** Recorded information follows **

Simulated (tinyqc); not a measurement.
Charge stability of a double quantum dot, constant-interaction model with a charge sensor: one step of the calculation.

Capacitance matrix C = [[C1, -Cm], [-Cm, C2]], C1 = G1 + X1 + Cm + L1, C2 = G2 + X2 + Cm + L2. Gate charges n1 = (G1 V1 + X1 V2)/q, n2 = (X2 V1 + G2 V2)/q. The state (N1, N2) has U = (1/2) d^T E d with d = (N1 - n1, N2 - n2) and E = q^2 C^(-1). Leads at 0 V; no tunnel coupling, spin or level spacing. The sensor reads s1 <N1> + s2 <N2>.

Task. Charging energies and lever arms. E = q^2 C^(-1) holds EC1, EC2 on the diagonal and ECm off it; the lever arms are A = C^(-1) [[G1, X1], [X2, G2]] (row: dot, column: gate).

** End of Recorded information **

Required action:
Look above for the line holding "Charge stability of", then set down exactly that line and every line after it up to and including the line holding "Capacitance matrix C", with nothing else.

Exercise output:
Charge stability of a double quantum dot, constant-interaction model with a charge sensor: one step of the calculation.

Capacitance matrix C = [[C1, -Cm], [-Cm, C2]], C1 = G1 + X1 + Cm + L1, C2 = G2 + X2 + Cm + L2. Gate charges n1 = (G1 V1 + X1 V2)/q, n2 = (X2 V1 + G2 V2)/q. The state (N1, N2) has U = (1/2) d^T E d with d = (N1 - n1, N2 - n2) and E = q^2 C^(-1). Leads at 0 V; no tunnel coupling, spin or level spacing. The sensor reads s1 <N1> + s2 <N2>.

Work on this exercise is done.